════════════════════

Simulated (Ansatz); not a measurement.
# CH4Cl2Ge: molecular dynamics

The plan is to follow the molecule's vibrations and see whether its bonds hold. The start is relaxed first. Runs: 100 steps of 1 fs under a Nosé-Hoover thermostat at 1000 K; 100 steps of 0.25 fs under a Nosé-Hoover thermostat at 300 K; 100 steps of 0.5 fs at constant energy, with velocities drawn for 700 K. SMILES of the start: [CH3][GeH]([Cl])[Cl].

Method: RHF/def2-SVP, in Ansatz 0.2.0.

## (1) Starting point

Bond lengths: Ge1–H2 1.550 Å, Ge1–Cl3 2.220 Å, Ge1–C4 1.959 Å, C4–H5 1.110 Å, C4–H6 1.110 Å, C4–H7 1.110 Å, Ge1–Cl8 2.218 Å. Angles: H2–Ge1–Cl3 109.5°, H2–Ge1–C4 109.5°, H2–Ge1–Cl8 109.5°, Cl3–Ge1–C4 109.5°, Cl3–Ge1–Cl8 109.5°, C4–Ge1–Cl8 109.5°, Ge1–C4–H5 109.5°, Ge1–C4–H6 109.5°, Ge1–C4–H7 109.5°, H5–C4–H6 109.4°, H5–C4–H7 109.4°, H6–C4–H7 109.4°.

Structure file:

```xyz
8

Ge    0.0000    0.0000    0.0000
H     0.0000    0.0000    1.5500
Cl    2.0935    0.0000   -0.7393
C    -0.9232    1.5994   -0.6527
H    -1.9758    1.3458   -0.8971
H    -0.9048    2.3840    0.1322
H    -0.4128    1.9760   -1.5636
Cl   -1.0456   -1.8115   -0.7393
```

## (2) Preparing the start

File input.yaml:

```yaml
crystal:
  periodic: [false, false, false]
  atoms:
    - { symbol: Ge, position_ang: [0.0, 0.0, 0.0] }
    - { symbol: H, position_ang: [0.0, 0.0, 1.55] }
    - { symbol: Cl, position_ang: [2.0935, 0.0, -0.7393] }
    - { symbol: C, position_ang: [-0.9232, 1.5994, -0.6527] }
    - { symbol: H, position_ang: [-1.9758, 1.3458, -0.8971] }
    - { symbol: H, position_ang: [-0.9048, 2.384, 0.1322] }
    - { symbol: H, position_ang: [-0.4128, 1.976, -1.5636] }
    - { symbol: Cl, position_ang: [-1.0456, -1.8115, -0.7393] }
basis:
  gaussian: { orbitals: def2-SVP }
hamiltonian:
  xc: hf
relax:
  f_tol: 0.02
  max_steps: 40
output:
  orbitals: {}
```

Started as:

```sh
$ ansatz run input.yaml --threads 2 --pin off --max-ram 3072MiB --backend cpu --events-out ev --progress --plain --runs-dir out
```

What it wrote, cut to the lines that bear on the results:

════════════════════

- _Activity_
Give back exactly what runs from the first line of the listing above to the line that contains "## (1) Starting point", keeping both end lines.

- _Answer box_
Simulated (Ansatz); not a measurement.
# CH4Cl2Ge: molecular dynamics

The plan is to follow the molecule's vibrations and see whether its bonds hold. The start is relaxed first. Runs: 100 steps of 1 fs under a Nosé-Hoover thermostat at 1000 K; 100 steps of 0.25 fs under a Nosé-Hoover thermostat at 300 K; 100 steps of 0.5 fs at constant energy, with velocities drawn for 700 K. SMILES of the start: [CH3][GeH]([Cl])[Cl].

Method: RHF/def2-SVP, in Ansatz 0.2.0.

## (1) Starting point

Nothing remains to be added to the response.